◆ **Required action**: Your output should be the lines of the entries below, exactly, from the first one through the line that holds "Which curve belongs to which orbital?".

◆ **Study material**:
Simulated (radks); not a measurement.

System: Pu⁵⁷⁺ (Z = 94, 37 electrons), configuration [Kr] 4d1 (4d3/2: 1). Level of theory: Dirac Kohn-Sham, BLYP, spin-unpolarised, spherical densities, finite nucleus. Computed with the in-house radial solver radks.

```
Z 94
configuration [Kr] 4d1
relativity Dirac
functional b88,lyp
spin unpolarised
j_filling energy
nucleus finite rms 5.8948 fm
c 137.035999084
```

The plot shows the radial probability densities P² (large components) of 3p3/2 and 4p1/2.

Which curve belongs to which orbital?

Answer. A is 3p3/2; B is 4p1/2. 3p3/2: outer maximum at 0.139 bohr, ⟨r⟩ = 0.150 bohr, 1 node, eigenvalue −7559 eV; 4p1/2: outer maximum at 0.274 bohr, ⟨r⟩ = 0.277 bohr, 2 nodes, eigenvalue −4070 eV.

◆ **Task response**:
Simulated (radks); not a measurement.

System: Pu⁵⁷⁺ (Z = 94, 37 electrons), configuration [Kr] 4d1 (4d3/2: 1). Level of theory: Dirac Kohn-Sham, BLYP, spin-unpolarised, spherical densities, finite nucleus. Computed with the in-house radial solver radks.

```
Z 94
configuration [Kr] 4d1
relativity Dirac
functional b88,lyp
spin unpolarised
j_filling energy
nucleus finite rms 5.8948 fm
c 137.035999084
```

The plot shows the radial probability densities P² (large components) of 3p3/2 and 4p1/2.

Which curve belongs to which orbital?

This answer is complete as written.